**Excerpted data:**
^^^^^^^^^^^^^^^^

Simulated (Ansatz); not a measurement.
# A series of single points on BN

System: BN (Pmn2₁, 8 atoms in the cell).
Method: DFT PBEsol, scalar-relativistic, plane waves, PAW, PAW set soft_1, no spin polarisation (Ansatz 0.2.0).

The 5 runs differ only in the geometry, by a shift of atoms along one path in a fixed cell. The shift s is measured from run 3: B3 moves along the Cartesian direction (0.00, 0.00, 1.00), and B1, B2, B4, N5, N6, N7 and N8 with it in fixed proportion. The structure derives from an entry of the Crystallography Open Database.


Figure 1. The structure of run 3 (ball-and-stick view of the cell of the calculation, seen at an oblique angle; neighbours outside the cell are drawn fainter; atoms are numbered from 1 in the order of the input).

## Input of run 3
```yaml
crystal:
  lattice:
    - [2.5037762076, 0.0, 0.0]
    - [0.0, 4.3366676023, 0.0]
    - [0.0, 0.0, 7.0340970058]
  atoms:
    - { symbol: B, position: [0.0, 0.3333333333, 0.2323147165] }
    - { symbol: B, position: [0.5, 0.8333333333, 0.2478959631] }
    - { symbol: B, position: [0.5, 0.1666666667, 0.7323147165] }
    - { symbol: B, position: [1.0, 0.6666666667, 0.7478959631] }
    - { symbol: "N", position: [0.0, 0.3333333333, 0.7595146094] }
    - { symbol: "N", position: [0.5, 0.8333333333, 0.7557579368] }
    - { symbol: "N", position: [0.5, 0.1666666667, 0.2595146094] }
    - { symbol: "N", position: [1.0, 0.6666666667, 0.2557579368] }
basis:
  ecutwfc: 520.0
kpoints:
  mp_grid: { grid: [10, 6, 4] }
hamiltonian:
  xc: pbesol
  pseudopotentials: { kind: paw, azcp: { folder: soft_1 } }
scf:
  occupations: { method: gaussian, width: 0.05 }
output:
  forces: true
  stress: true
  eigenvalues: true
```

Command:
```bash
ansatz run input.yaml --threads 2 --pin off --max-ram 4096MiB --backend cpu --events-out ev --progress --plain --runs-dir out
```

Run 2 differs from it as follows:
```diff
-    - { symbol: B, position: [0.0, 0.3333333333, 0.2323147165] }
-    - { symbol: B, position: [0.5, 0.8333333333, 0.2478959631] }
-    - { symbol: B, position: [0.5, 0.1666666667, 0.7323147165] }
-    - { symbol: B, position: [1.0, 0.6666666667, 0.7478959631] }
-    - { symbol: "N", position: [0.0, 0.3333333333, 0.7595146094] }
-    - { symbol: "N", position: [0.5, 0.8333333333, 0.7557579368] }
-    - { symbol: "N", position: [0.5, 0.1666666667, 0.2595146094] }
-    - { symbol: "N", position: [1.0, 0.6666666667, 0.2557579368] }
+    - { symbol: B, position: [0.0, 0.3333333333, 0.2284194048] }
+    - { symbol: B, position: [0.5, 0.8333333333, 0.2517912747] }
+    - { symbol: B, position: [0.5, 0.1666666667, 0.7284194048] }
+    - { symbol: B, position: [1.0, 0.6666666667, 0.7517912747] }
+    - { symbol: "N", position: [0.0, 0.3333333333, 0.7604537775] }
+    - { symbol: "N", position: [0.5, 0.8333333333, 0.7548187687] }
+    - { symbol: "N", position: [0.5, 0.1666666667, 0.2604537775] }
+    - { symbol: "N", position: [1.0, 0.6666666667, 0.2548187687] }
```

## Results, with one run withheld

^^^^^^^^^^^^^^^^

**Assigned task:** The first line of the entries, the line with "Method: DFT PBEsol, scalar-relativistic, plane", and every line between them should be retyped exactly, and nothing else.

**Answer box:**
Simulated (Ansatz); not a measurement.
# A series of single points on BN

System: BN (Pmn2₁, 8 atoms in the cell).
Method: DFT PBEsol, scalar-relativistic, plane waves, PAW, PAW set soft_1, no spin polarisation (Ansatz 0.2.0).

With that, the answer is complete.